[RECORDS SUPPLIED]

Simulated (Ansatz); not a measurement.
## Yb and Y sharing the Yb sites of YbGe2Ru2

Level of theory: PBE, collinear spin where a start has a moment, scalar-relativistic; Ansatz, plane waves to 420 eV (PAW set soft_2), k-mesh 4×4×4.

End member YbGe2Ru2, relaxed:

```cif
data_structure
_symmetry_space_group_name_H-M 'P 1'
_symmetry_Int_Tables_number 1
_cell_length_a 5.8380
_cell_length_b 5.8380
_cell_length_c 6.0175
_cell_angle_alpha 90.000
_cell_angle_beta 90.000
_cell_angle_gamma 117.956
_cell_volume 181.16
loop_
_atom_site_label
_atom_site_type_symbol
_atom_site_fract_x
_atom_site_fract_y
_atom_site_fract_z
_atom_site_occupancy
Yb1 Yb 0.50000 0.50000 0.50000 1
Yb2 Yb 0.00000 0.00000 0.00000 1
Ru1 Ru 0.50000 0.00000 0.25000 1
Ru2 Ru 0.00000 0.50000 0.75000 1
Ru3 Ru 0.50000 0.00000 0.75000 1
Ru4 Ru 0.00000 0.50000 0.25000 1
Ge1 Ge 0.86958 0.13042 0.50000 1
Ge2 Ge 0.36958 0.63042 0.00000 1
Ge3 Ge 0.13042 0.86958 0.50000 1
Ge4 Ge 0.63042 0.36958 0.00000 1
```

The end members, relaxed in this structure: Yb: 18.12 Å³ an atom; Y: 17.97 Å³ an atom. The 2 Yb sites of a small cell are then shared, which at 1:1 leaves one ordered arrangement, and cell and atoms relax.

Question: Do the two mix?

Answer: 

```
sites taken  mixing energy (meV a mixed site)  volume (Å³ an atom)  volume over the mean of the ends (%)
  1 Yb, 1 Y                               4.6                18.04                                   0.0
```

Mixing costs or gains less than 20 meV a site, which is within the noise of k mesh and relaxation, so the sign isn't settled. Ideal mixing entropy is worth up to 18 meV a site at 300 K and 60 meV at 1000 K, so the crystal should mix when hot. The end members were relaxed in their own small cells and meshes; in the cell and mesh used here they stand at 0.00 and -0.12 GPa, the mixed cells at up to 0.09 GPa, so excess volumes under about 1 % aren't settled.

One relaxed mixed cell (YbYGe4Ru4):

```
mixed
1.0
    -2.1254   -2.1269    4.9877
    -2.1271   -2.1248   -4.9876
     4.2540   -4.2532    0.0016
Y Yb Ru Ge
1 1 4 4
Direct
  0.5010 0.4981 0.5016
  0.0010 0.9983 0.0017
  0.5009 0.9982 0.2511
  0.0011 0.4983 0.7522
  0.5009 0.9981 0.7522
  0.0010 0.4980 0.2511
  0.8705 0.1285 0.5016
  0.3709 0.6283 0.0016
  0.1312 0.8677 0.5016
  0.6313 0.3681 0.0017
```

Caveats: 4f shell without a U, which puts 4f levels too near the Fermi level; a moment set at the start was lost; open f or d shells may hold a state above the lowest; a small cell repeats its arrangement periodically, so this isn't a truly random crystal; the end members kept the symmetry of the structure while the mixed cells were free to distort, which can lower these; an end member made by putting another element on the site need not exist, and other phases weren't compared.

[/RECORDS SUPPLIED]

▶ _WORK ORDER_
From the first line of the listing above through the line that contains "Mixing costs or", set down each line without alteration, and nothing else.

▶ _RESPONSE BOX_
Simulated (Ansatz); not a measurement.
## Yb and Y sharing the Yb sites of YbGe2Ru2

Level of theory: PBE, collinear spin where a start has a moment, scalar-relativistic; Ansatz, plane waves to 420 eV (PAW set soft_2), k-mesh 4×4×4.

End member YbGe2Ru2, relaxed:

```cif
data_structure
_symmetry_space_group_name_H-M 'P 1'
_symmetry_Int_Tables_number 1
_cell_length_a 5.8380
_cell_length_b 5.8380
_cell_length_c 6.0175
_cell_angle_alpha 90.000
_cell_angle_beta 90.000
_cell_angle_gamma 117.956
_cell_volume 181.16
loop_
_atom_site_label
_atom_site_type_symbol
_atom_site_fract_x
_atom_site_fract_y
_atom_site_fract_z
_atom_site_occupancy
Yb1 Yb 0.50000 0.50000 0.50000 1
Yb2 Yb 0.00000 0.00000 0.00000 1
Ru1 Ru 0.50000 0.00000 0.25000 1
Ru2 Ru 0.00000 0.50000 0.75000 1
Ru3 Ru 0.50000 0.00000 0.75000 1
Ru4 Ru 0.00000 0.50000 0.25000 1
Ge1 Ge 0.86958 0.13042 0.50000 1
Ge2 Ge 0.36958 0.63042 0.00000 1
Ge3 Ge 0.13042 0.86958 0.50000 1
Ge4 Ge 0.63042 0.36958 0.00000 1
```

The end members, relaxed in this structure: Yb: 18.12 Å³ an atom; Y: 17.97 Å³ an atom. The 2 Yb sites of a small cell are then shared, which at 1:1 leaves one ordered arrangement, and cell and atoms relax.

Question: Do the two mix?

Answer: 

```
sites taken  mixing energy (meV a mixed site)  volume (Å³ an atom)  volume over the mean of the ends (%)
  1 Yb, 1 Y                               4.6                18.04                                   0.0
```

Mixing costs or gains less than 20 meV a site, which is within the noise of k mesh and relaxation, so the sign isn't settled. Ideal mixing entropy is worth up to 18 meV a site at 300 K and 60 meV at 1000 K, so the crystal should mix when hot. The end members were relaxed in their own small cells and meshes; in the cell and mesh used here they stand at 0.00 and -0.12 GPa, the mixed cells at up to 0.09 GPa, so excess volumes under about 1 % aren't settled.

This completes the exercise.